→ **Work request**: Below are the records. Retype exactly the lines between the lines holding "(eV) | none |" and "(meV/atom) | -167 |", inclusive.

→ **Supplied data**:
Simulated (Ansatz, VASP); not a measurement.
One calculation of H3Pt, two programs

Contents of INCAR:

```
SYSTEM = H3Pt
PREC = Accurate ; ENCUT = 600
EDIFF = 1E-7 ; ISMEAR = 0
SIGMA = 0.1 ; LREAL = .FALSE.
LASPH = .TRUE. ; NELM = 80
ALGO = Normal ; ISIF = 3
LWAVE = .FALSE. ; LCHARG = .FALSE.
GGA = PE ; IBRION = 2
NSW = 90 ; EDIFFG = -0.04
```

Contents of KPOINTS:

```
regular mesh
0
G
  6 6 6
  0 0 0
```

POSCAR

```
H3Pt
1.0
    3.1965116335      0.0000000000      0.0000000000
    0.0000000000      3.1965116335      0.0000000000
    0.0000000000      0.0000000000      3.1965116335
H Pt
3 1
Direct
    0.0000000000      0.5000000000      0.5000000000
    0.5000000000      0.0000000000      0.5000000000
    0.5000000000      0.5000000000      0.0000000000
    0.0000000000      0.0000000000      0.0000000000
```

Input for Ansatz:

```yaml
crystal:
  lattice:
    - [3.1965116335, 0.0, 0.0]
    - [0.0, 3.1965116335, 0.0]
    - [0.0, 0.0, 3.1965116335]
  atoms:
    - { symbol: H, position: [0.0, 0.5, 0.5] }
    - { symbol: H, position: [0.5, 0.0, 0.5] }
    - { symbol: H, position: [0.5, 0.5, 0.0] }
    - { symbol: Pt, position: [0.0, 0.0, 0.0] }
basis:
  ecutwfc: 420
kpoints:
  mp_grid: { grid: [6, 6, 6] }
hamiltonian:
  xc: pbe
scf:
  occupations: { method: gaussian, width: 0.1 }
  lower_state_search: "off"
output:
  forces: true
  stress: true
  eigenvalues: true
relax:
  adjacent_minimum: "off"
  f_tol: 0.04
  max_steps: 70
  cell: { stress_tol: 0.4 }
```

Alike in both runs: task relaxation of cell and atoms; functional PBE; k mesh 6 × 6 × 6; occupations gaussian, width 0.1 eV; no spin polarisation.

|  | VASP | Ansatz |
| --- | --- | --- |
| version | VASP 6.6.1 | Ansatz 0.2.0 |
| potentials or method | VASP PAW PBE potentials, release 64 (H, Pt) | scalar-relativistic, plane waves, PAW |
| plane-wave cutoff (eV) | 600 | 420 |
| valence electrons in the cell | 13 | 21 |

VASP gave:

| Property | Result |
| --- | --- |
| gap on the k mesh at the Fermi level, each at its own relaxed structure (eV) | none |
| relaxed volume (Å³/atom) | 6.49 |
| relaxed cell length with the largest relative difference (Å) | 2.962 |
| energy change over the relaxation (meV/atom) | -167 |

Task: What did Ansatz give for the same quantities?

→ **Your solution**:
| gap on the k mesh at the Fermi level, each at its own relaxed structure (eV) | none |
| relaxed volume (Å³/atom) | 6.49 |
| relaxed cell length with the largest relative difference (Å) | 2.962 |
| energy change over the relaxation (meV/atom) | -167 |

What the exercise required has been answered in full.